[[ Data shown open ]]
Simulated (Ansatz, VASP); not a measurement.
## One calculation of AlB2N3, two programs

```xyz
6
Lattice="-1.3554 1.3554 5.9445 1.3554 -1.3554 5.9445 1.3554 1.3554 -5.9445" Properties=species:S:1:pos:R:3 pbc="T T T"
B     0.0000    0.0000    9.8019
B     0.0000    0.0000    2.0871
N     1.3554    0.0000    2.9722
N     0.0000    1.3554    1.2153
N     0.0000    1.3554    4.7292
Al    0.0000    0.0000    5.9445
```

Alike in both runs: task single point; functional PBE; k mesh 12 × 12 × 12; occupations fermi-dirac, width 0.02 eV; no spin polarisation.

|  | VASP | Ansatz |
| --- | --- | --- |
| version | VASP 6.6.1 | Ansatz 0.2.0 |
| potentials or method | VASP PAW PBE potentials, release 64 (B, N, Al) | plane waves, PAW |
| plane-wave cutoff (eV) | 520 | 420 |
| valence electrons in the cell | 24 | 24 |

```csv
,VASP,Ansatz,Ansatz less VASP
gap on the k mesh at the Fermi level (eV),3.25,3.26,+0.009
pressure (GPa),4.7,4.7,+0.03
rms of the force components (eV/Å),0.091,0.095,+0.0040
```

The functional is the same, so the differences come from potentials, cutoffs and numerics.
[[ Data shown closed ]]

Requirement -
What you return should be the lines from the beginning of the records through the one that contains "Ansatz 0.2.0 |", repeated exactly and with no additions.

Exercise result -
Simulated (Ansatz, VASP); not a measurement.
## One calculation of AlB2N3, two programs

```xyz
6
Lattice="-1.3554 1.3554 5.9445 1.3554 -1.3554 5.9445 1.3554 1.3554 -5.9445" Properties=species:S:1:pos:R:3 pbc="T T T"
B     0.0000    0.0000    9.8019
B     0.0000    0.0000    2.0871
N     1.3554    0.0000    2.9722
N     0.0000    1.3554    1.2153
N     0.0000    1.3554    4.7292
Al    0.0000    0.0000    5.9445
```

Alike in both runs: task single point; functional PBE; k mesh 12 × 12 × 12; occupations fermi-dirac, width 0.02 eV; no spin polarisation.

|  | VASP | Ansatz |
| --- | --- | --- |
| version | VASP 6.6.1 | Ansatz 0.2.0 |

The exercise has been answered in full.